• [Information supplied]
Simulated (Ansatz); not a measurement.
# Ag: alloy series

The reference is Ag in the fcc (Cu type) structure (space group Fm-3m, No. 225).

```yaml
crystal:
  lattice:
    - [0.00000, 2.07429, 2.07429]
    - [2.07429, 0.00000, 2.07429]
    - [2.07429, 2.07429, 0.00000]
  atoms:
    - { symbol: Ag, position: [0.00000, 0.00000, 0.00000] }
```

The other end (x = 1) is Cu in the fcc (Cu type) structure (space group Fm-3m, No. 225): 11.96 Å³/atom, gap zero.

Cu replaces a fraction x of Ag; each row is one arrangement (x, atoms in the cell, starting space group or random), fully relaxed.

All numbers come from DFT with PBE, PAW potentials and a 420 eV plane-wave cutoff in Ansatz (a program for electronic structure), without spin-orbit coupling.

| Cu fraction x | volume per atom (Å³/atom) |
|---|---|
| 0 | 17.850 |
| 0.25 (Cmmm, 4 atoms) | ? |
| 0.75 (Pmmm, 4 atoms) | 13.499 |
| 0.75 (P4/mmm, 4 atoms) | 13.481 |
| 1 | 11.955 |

• [Required action]
In your answer, include only the lines above starting at the line that holds "atoms) | ? |" and ending at the line that holds "atoms) | 13.481 |", copied exactly.

• [Task output]
| 0.25 (Cmmm, 4 atoms) | ? |
| 0.75 (Pmmm, 4 atoms) | 13.499 |
| 0.75 (P4/mmm, 4 atoms) | 13.481 |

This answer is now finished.